(Exercise data begins)

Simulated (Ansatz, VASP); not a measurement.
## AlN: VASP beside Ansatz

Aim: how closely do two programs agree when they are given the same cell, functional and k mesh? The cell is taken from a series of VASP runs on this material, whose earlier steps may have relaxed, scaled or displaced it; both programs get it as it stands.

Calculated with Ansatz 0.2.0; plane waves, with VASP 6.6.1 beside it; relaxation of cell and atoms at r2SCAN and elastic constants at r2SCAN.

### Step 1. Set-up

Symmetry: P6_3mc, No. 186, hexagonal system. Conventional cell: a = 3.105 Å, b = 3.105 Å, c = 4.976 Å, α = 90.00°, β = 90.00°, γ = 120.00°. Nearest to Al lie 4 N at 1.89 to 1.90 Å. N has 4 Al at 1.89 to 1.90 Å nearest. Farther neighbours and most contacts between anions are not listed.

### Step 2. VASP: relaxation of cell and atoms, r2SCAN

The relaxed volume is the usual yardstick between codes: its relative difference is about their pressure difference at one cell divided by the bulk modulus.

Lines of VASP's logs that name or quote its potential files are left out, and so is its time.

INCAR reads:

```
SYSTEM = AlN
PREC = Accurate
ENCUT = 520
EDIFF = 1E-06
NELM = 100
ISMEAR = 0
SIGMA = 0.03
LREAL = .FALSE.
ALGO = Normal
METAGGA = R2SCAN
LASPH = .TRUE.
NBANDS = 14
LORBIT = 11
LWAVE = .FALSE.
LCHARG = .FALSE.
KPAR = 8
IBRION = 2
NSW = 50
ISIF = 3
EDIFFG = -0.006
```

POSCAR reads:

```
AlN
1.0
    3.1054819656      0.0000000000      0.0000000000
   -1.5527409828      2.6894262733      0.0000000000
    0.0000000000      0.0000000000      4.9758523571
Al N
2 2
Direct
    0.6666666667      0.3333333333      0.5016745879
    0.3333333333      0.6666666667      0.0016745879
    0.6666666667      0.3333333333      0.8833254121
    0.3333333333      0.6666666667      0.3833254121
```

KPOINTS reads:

(Exercise data ends)

Assignment
Within the material above, copy exactly the lines from the line that holds "Aim: how closely" up to and including the line that holds "### Step 1. Set-up".

Answer box
Aim: how closely do two programs agree when they are given the same cell, functional and k mesh? The cell is taken from a series of VASP runs on this material, whose earlier steps may have relaxed, scaled or displaced it; both programs get it as it stands.

Calculated with Ansatz 0.2.0; plane waves, with VASP 6.6.1 beside it; relaxation of cell and atoms at r2SCAN and elastic constants at r2SCAN.

### Step 1. Set-up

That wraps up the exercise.